(Provided information)

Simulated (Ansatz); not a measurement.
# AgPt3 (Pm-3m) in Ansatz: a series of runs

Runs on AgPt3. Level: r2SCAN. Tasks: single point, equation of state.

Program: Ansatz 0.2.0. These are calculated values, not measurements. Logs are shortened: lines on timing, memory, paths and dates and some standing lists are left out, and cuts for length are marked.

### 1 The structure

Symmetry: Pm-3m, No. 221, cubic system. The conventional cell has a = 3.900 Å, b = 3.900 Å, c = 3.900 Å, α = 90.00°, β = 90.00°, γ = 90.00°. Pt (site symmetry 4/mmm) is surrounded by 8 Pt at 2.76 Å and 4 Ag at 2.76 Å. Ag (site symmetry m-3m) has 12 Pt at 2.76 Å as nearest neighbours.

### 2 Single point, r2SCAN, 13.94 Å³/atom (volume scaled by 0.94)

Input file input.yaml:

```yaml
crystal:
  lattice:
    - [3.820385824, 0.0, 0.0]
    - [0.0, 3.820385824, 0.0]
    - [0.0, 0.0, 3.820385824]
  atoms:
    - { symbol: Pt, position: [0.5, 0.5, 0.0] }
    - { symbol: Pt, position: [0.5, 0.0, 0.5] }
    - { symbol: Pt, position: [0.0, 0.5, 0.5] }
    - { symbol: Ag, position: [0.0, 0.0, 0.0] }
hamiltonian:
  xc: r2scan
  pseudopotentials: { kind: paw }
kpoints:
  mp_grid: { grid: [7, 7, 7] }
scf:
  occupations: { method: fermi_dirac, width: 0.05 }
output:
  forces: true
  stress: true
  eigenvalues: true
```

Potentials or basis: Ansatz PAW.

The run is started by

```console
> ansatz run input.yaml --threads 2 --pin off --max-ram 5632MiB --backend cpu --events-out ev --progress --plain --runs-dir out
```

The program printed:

(End Provided information)

## Assignment
Starting with the first line of the records, repeat every line up to and including the one containing "Runs on AgPt3.", and nothing else.

## Your response
Simulated (Ansatz); not a measurement.
# AgPt3 (Pm-3m) in Ansatz: a series of runs

Runs on AgPt3. Level: r2SCAN. Tasks: single point, equation of state.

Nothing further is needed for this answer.